=== TASK ITEM ===
Write out every line exactly, from the first line of the records below through the line that contains "What changed between the two?".

=== SOURCE DATA ===
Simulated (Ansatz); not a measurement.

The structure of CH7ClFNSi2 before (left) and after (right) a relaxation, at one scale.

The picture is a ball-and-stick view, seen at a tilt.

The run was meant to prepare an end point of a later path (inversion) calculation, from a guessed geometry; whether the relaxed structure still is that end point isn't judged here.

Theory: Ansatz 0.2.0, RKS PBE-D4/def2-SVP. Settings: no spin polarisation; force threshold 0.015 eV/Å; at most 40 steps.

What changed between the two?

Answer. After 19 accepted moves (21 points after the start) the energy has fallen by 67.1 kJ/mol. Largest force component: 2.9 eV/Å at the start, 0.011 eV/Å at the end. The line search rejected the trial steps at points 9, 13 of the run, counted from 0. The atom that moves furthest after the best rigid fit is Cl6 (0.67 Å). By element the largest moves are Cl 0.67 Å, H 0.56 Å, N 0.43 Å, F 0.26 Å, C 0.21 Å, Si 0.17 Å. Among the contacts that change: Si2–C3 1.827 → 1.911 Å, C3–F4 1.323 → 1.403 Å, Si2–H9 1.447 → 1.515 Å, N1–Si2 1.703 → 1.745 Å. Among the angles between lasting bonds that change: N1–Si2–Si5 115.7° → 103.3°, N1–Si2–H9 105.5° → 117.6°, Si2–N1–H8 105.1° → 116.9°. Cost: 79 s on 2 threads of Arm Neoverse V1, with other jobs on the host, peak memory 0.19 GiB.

=== RESPONSE ===
Simulated (Ansatz); not a measurement.

The structure of CH7ClFNSi2 before (left) and after (right) a relaxation, at one scale.

The picture is a ball-and-stick view, seen at a tilt.

The run was meant to prepare an end point of a later path (inversion) calculation, from a guessed geometry; whether the relaxed structure still is that end point isn't judged here.

Theory: Ansatz 0.2.0, RKS PBE-D4/def2-SVP. Settings: no spin polarisation; force threshold 0.015 eV/Å; at most 40 steps.

What changed between the two?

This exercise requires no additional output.